Action item :: Please take the records that follow and repeat exactly the lines starting with the line with "- work function of the top face = 5.65 eV" and going on through the line with "- energy released by relaxation = 0.14 eV".

Listed records ::
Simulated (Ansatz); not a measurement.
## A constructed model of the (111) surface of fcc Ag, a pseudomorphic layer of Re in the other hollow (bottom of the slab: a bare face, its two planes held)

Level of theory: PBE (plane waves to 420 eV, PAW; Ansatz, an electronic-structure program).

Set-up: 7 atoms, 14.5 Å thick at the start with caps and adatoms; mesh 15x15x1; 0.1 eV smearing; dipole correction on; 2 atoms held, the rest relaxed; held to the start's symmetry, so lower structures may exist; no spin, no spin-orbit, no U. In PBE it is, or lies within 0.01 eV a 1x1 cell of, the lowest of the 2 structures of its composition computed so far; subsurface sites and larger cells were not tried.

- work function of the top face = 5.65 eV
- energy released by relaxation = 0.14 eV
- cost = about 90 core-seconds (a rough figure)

Expected answer ::
- work function of the top face = 5.65 eV
- energy released by relaxation = 0.14 eV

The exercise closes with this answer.